*REQUIRED ACTION:* Each record is to be copied exactly as written.

SUPPLIED DATA below:
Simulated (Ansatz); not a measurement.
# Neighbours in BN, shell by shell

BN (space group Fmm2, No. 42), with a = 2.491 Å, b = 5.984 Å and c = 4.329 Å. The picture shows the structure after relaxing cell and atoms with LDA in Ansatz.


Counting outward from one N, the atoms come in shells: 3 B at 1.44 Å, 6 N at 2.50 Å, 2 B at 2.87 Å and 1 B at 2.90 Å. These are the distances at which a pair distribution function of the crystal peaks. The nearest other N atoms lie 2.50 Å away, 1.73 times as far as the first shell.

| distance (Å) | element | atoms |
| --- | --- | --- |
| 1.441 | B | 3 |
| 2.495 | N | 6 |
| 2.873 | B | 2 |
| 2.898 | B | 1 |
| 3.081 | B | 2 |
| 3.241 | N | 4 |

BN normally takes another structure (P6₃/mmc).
End of SUPPLIED DATA.

*SOLUTION:*
Simulated (Ansatz); not a measurement.
# Neighbours in BN, shell by shell

BN (space group Fmm2, No. 42), with a = 2.491 Å, b = 5.984 Å and c = 4.329 Å. The picture shows the structure after relaxing cell and atoms with LDA in Ansatz.


Counting outward from one N, the atoms come in shells: 3 B at 1.44 Å, 6 N at 2.50 Å, 2 B at 2.87 Å and 1 B at 2.90 Å. These are the distances at which a pair distribution function of the crystal peaks. The nearest other N atoms lie 2.50 Å away, 1.73 times as far as the first shell.

| distance (Å) | element | atoms |
| --- | --- | --- |
| 1.441 | B | 3 |
| 2.495 | N | 6 |
| 2.873 | B | 2 |
| 2.898 | B | 1 |
| 3.081 | B | 2 |
| 3.241 | N | 4 |

BN normally takes another structure (P6₃/mmc).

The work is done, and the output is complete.